_DATA PROVIDED_
━━━━━━━━━━━━━━━━━━━━

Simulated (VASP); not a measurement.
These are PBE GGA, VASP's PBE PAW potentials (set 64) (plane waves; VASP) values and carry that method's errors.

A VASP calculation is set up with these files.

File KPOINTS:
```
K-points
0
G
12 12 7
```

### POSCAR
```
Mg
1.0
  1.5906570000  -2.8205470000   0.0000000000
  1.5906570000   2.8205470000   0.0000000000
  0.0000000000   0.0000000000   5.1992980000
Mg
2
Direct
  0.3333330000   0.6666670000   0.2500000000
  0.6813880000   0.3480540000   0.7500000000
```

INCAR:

━━━━━━━━━━━━━━━━━━━━

_REQUIRED ACTION_
All of the entries need to be reproduced exactly; please write them out.

_YOUR RESPONSE_
Simulated (VASP); not a measurement.
These are PBE GGA, VASP's PBE PAW potentials (set 64) (plane waves; VASP) values and carry that method's errors.

A VASP calculation is set up with these files.

File KPOINTS:
```
K-points
0
G
12 12 7
```

### POSCAR
```
Mg
1.0
  1.5906570000  -2.8205470000   0.0000000000
  1.5906570000   2.8205470000   0.0000000000
  0.0000000000   0.0000000000   5.1992980000
Mg
2
Direct
  0.3333330000   0.6666670000   0.2500000000
  0.6813880000   0.3480540000   0.7500000000
```

INCAR:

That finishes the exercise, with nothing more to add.